Exercise:
Both the line containing "# Fe₂Si: X-ray and neutron lines compared" and the line containing "Fe₂Si in the" belong to the span. Output exactly that span from the listing below, and nothing outside it.

*** Information

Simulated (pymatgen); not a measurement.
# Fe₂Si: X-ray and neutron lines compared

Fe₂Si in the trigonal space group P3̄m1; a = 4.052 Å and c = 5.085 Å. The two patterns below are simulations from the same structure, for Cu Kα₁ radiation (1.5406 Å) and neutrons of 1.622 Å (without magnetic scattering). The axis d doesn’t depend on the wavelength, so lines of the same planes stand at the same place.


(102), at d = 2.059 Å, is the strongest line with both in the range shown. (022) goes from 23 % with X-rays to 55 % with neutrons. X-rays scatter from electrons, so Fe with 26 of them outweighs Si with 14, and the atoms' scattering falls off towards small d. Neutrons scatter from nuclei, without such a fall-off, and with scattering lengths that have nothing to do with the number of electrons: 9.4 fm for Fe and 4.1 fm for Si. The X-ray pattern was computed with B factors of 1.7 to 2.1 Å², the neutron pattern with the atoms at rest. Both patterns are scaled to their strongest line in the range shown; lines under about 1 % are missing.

******

Exercise answer:
# Fe₂Si: X-ray and neutron lines compared

Fe₂Si in the trigonal space group P3̄m1; a = 4.052 Å and c = 5.085 Å. The two patterns below are simulations from the same structure, for Cu Kα₁ radiation (1.5406 Å) and neutrons of 1.622 Å (without magnetic scattering). The axis d doesn’t depend on the wavelength, so lines of the same planes stand at the same place.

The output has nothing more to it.